▸ **WORK INSTRUCTION**:
Please restate, word for word, the lines below that begin at the one with "The cell was" and end at the one with "Caveats: the cell". Leave out all other lines.

▸ **RECORD EXCERPTS**:
******************************
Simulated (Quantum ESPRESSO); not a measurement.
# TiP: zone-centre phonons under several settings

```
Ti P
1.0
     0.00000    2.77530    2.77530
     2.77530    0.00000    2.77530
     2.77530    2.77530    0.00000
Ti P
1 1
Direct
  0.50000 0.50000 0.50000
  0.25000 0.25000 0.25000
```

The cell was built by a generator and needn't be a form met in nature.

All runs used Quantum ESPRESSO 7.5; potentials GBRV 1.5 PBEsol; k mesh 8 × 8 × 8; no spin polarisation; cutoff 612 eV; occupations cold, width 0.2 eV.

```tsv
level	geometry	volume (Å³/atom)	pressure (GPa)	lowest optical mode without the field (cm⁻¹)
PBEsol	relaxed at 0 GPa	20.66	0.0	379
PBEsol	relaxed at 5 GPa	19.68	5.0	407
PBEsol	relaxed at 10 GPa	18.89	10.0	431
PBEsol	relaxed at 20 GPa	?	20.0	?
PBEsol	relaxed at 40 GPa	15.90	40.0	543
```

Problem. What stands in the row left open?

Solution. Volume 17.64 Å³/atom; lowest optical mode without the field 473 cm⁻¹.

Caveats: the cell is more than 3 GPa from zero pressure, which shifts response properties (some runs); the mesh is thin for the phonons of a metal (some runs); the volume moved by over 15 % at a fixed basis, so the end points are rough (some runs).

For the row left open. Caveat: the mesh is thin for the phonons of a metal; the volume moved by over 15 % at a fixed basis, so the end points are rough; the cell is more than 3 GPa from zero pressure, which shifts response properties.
******************************

▸ **EXPECTED ANSWER**:
The cell was built by a generator and needn't be a form met in nature.

All runs used Quantum ESPRESSO 7.5; potentials GBRV 1.5 PBEsol; k mesh 8 × 8 × 8; no spin polarisation; cutoff 612 eV; occupations cold, width 0.2 eV.

```tsv
level	geometry	volume (Å³/atom)	pressure (GPa)	lowest optical mode without the field (cm⁻¹)
PBEsol	relaxed at 0 GPa	20.66	0.0	379
PBEsol	relaxed at 5 GPa	19.68	5.0	407
PBEsol	relaxed at 10 GPa	18.89	10.0	431
PBEsol	relaxed at 20 GPa	?	20.0	?
PBEsol	relaxed at 40 GPa	15.90	40.0	543
```

Problem. What stands in the row left open?

Solution. Volume 17.64 Å³/atom; lowest optical mode without the field 473 cm⁻¹.

Caveats: the cell is more than 3 GPa from zero pressure, which shifts response properties (some runs); the mesh is thin for the phonons of a metal (some runs); the volume moved by over 15 % at a fixed basis, so the end points are rough (some runs).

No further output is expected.